[Data shown Boundary: Start]

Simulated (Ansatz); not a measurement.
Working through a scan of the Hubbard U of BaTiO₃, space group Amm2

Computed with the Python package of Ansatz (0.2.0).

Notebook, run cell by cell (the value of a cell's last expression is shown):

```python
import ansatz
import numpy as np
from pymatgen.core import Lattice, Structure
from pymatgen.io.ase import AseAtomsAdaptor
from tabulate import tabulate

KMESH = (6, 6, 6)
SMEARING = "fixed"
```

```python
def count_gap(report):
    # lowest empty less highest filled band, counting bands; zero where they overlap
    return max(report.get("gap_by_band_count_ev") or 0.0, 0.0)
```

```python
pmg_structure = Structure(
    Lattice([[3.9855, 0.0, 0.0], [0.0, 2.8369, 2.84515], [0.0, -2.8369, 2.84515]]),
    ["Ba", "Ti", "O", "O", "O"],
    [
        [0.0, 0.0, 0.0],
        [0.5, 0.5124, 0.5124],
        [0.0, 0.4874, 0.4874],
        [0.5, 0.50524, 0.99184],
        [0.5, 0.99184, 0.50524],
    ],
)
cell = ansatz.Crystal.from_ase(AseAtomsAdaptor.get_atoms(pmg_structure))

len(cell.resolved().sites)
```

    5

[Data shown Boundary: End]

**Required action:**
This exercise requires the entries above to be restated exactly.

**Answer space:**
Simulated (Ansatz); not a measurement.
Working through a scan of the Hubbard U of BaTiO₃, space group Amm2

Computed with the Python package of Ansatz (0.2.0).

Notebook, run cell by cell (the value of a cell's last expression is shown):

```python
import ansatz
import numpy as np
from pymatgen.core import Lattice, Structure
from pymatgen.io.ase import AseAtomsAdaptor
from tabulate import tabulate

KMESH = (6, 6, 6)
SMEARING = "fixed"
```

```python
def count_gap(report):
    # lowest empty less highest filled band, counting bands; zero where they overlap
    return max(report.get("gap_by_band_count_ev") or 0.0, 0.0)
```

```python
pmg_structure = Structure(
    Lattice([[3.9855, 0.0, 0.0], [0.0, 2.8369, 2.84515], [0.0, -2.8369, 2.84515]]),
    ["Ba", "Ti", "O", "O", "O"],
    [
        [0.0, 0.0, 0.0],
        [0.5, 0.5124, 0.5124],
        [0.0, 0.4874, 0.4874],
        [0.5, 0.50524, 0.99184],
        [0.5, 0.99184, 0.50524],
    ],
)
cell = ansatz.Crystal.from_ase(AseAtomsAdaptor.get_atoms(pmg_structure))

len(cell.resolved().sites)
```

    5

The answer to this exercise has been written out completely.